▶ Action item:
Only an exact repetition of every entry counts as the answer.

▶ Extracted material:
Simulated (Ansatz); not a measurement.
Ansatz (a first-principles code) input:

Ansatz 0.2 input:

▶ Task answer:
Simulated (Ansatz); not a measurement.
Ansatz (a first-principles code) input:

Ansatz 0.2 input:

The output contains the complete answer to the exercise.